DATA RECORDS =>
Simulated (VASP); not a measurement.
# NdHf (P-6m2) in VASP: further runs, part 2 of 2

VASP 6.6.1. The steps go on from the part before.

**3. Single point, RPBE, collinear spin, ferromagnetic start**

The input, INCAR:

ASSIGNED TASK => Set down each entry again, exactly as written.

EXERCISE ANSWER =>
Simulated (VASP); not a measurement.
# NdHf (P-6m2) in VASP: further runs, part 2 of 2

VASP 6.6.1. The steps go on from the part before.

**3. Single point, RPBE, collinear spin, ferromagnetic start**

The input, INCAR:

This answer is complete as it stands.